## Study material
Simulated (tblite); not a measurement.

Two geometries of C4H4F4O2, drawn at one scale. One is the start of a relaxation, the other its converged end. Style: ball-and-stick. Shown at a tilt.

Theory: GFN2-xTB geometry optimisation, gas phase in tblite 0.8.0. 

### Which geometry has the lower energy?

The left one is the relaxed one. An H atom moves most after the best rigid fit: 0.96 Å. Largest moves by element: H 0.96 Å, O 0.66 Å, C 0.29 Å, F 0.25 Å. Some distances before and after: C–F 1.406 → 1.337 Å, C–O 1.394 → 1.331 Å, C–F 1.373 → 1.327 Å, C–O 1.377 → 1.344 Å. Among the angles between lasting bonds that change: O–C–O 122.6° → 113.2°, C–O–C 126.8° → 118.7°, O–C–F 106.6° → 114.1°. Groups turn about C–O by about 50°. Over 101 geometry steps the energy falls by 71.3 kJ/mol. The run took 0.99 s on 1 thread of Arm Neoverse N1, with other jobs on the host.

## Action item
All lines from the beginning of the material above through the one with "### Which geometry has the lower energy?" need to be returned exactly; please return those and only those.

## Exercise solution
Simulated (tblite); not a measurement.

Two geometries of C4H4F4O2, drawn at one scale. One is the start of a relaxation, the other its converged end. Style: ball-and-stick. Shown at a tilt.

Theory: GFN2-xTB geometry optimisation, gas phase in tblite 0.8.0. 

### Which geometry has the lower energy?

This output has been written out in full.